▸ **Work order**: In your reply, reproduce the lines from the first one below to the line containing "Caveats: the relaxation", inclusive, exactly as they stand.

▸ **Data provided**:
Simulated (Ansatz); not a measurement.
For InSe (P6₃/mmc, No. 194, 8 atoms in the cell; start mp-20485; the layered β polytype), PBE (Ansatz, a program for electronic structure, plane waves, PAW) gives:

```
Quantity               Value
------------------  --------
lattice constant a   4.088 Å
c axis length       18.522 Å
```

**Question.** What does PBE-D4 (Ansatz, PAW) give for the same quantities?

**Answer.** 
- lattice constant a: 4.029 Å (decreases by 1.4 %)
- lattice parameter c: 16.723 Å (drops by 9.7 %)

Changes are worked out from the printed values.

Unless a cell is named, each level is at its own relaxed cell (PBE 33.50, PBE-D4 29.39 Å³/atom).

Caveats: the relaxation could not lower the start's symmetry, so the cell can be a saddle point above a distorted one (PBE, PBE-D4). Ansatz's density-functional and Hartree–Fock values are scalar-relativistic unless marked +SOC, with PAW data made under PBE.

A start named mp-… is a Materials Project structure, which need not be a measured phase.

▸ **Written answer**:
Simulated (Ansatz); not a measurement.
For InSe (P6₃/mmc, No. 194, 8 atoms in the cell; start mp-20485; the layered β polytype), PBE (Ansatz, a program for electronic structure, plane waves, PAW) gives:

```
Quantity               Value
------------------  --------
lattice constant a   4.088 Å
c axis length       18.522 Å
```

**Question.** What does PBE-D4 (Ansatz, PAW) give for the same quantities?

**Answer.** 
- lattice constant a: 4.029 Å (decreases by 1.4 %)
- lattice parameter c: 16.723 Å (drops by 9.7 %)

Changes are worked out from the printed values.

Unless a cell is named, each level is at its own relaxed cell (PBE 33.50, PBE-D4 29.39 Å³/atom).

Caveats: the relaxation could not lower the start's symmetry, so the cell can be a saddle point above a distorted one (PBE, PBE-D4). Ansatz's density-functional and Hartree–Fock values are scalar-relativistic unless marked +SOC, with PAW data made under PBE.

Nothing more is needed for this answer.